* [Assigned task]: Reproduce the whole listing exactly.

* [Listed records]:
◇ ◇ ◇ ◇ ◇ ◇ ◇

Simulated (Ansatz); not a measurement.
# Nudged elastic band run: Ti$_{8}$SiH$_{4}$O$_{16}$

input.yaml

◇ ◇ ◇ ◇ ◇ ◇ ◇

* [Exercise result]:
Simulated (Ansatz); not a measurement.
# Nudged elastic band run: Ti$_{8}$SiH$_{4}$O$_{16}$

input.yaml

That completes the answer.